* [PROVIDED RECORDS]
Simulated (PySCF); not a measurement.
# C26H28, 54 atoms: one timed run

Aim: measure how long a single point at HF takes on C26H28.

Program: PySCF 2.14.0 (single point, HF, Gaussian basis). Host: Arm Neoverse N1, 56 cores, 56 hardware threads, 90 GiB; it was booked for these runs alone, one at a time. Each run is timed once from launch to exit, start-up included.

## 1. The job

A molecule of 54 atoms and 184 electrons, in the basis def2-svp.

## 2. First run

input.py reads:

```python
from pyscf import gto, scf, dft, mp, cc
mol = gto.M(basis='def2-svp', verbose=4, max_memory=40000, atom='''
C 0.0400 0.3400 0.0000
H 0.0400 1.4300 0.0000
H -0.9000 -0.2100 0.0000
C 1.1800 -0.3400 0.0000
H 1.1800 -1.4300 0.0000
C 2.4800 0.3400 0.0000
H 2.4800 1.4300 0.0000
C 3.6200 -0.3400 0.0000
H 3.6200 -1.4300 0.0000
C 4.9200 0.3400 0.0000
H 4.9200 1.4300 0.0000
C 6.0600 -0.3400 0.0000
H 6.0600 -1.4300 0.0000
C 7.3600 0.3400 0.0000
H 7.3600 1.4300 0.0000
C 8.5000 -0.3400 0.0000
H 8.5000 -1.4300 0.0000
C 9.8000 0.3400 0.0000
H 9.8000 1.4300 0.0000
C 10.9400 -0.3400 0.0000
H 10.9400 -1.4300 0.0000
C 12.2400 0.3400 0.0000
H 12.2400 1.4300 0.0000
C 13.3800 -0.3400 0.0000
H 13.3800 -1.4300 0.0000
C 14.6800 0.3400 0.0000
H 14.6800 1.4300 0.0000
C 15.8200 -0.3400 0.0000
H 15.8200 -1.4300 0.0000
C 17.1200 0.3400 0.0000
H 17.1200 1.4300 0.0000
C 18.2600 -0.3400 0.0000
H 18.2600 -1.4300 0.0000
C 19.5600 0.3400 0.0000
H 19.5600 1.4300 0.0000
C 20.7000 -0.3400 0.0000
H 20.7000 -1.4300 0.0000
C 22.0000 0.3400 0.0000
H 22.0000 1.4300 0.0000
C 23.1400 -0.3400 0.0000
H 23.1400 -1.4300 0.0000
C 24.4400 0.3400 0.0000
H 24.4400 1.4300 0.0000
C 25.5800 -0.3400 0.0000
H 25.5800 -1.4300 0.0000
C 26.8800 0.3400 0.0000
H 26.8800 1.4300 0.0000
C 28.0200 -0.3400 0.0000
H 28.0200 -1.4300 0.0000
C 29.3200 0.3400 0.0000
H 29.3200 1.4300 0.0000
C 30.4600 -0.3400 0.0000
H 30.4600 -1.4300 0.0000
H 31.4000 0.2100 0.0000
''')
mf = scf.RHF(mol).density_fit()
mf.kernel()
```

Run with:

* [WORK INSTRUCTION] Could you please retype the lines from the start of the data through the line with "Aim: measure how", both included, and nothing else?

* [WRITTEN REPLY]
Simulated (PySCF); not a measurement.
# C26H28, 54 atoms: one timed run

Aim: measure how long a single point at HF takes on C26H28.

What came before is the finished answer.